** Source information **
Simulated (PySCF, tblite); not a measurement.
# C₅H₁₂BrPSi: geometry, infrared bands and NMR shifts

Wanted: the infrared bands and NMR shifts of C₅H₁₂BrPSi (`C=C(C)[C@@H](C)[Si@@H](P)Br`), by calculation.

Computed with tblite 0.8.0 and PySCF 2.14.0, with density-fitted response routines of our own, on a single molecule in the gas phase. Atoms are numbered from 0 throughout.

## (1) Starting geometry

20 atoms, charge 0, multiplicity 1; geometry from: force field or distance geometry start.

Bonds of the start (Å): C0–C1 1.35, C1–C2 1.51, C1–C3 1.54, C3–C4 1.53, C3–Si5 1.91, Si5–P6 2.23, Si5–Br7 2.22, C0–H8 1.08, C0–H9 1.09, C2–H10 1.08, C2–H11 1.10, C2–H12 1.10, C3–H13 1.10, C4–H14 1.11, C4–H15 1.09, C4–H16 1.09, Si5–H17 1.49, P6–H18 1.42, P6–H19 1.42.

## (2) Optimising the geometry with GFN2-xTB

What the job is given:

** Work task **
Write out every record verbatim.

** Answer section **
Simulated (PySCF, tblite); not a measurement.
# C₅H₁₂BrPSi: geometry, infrared bands and NMR shifts

Wanted: the infrared bands and NMR shifts of C₅H₁₂BrPSi (`C=C(C)[C@@H](C)[Si@@H](P)Br`), by calculation.

Computed with tblite 0.8.0 and PySCF 2.14.0, with density-fitted response routines of our own, on a single molecule in the gas phase. Atoms are numbered from 0 throughout.

## (1) Starting geometry

20 atoms, charge 0, multiplicity 1; geometry from: force field or distance geometry start.

Bonds of the start (Å): C0–C1 1.35, C1–C2 1.51, C1–C3 1.54, C3–C4 1.53, C3–Si5 1.91, Si5–P6 2.23, Si5–Br7 2.22, C0–H8 1.08, C0–H9 1.09, C2–H10 1.08, C2–H11 1.10, C2–H12 1.10, C3–H13 1.10, C4–H14 1.11, C4–H15 1.09, C4–H16 1.09, Si5–H17 1.49, P6–H18 1.42, P6–H19 1.42.

## (2) Optimising the geometry with GFN2-xTB

What the job is given:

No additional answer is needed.